**REQUIRED ACTION:** Needed from the data below: every line from the one with "Al2O3 | InP |" up to and including the one with "β (K) | - | 162 |", repeated exactly and with nothing else.

**PROVIDED INFORMATION:**
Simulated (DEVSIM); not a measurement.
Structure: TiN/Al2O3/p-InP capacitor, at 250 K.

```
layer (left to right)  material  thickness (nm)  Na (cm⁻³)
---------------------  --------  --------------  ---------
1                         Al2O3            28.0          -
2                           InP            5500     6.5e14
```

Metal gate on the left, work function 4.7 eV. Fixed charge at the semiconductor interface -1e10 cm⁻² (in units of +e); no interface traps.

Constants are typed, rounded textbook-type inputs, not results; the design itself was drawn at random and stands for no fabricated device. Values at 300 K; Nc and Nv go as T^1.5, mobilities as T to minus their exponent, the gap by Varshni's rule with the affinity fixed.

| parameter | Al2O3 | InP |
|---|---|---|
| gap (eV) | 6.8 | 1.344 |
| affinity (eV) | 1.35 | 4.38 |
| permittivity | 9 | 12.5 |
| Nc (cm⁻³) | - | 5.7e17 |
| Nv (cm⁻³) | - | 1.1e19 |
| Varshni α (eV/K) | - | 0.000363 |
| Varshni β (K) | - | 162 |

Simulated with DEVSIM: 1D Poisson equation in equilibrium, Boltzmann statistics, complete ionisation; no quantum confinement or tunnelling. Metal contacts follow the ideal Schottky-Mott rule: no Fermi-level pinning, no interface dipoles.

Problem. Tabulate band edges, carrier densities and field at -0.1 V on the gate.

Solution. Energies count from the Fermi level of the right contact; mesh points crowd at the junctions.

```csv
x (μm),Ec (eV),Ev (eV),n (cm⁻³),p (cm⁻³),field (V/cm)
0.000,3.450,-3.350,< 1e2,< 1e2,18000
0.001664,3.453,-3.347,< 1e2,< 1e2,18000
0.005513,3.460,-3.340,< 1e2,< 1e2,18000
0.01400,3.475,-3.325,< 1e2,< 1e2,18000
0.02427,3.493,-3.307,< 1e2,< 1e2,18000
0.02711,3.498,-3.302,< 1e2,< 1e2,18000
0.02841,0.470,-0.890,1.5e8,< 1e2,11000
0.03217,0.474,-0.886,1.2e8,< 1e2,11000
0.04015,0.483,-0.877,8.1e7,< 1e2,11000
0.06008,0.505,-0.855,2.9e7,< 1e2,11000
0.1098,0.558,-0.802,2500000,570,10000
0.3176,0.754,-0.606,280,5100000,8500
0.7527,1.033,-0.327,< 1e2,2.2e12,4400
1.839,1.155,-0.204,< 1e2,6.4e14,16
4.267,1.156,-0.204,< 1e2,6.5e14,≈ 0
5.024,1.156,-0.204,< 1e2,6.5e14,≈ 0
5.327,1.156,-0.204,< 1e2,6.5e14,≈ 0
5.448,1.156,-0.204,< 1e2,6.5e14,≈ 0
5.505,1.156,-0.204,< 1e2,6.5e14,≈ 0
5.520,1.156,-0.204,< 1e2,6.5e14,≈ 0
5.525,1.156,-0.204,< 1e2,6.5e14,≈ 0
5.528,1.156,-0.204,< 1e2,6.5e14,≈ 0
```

**TASK RESULT:**
| parameter | Al2O3 | InP |
|---|---|---|
| gap (eV) | 6.8 | 1.344 |
| affinity (eV) | 1.35 | 4.38 |
| permittivity | 9 | 12.5 |
| Nc (cm⁻³) | - | 5.7e17 |
| Nv (cm⁻³) | - | 1.1e19 |
| Varshni α (eV/K) | - | 0.000363 |
| Varshni β (K) | - | 162 |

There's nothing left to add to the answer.